■ **Activity**:
The lines wanted run from the first one below through the one with "NBANDS = 49 |". Return them exactly.

>>>

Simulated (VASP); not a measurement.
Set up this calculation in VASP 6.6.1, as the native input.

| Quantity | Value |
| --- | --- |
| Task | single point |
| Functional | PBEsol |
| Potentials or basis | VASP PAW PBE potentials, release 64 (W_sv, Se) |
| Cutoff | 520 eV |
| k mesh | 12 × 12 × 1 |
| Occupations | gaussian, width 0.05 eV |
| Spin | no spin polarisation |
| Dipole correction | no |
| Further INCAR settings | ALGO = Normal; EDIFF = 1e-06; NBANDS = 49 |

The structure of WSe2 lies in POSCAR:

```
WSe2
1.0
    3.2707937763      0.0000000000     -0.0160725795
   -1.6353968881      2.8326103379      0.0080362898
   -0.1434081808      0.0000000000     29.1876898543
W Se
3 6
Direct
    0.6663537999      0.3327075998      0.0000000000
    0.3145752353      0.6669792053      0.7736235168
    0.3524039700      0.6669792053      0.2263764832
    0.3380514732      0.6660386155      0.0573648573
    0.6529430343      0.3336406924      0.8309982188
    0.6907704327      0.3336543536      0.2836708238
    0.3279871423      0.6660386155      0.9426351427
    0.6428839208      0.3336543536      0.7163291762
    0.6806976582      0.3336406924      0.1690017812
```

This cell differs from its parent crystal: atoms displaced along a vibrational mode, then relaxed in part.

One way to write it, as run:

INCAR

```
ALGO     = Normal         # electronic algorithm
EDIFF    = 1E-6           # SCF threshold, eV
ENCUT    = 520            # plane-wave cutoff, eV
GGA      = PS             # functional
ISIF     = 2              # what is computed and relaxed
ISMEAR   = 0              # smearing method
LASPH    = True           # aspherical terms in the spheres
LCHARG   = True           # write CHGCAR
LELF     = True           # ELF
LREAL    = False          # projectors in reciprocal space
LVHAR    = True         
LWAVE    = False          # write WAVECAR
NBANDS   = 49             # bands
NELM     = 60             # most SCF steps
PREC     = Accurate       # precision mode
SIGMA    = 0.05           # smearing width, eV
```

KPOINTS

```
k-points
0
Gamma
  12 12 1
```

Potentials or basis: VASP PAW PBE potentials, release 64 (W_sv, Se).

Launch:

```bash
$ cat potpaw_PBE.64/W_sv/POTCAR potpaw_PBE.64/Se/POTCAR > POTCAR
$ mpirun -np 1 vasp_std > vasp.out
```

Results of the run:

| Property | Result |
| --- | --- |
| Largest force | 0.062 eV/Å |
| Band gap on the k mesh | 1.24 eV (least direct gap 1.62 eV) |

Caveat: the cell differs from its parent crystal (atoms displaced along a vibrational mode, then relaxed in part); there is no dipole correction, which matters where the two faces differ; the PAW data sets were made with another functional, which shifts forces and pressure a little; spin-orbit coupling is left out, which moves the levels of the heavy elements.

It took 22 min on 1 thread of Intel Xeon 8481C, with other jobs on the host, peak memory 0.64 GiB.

<<<

■ **Task response**:
Simulated (VASP); not a measurement.
Set up this calculation in VASP 6.6.1, as the native input.

| Quantity | Value |
| --- | --- |
| Task | single point |
| Functional | PBEsol |
| Potentials or basis | VASP PAW PBE potentials, release 64 (W_sv, Se) |
| Cutoff | 520 eV |
| k mesh | 12 × 12 × 1 |
| Occupations | gaussian, width 0.05 eV |
| Spin | no spin polarisation |
| Dipole correction | no |
| Further INCAR settings | ALGO = Normal; EDIFF = 1e-06; NBANDS = 49 |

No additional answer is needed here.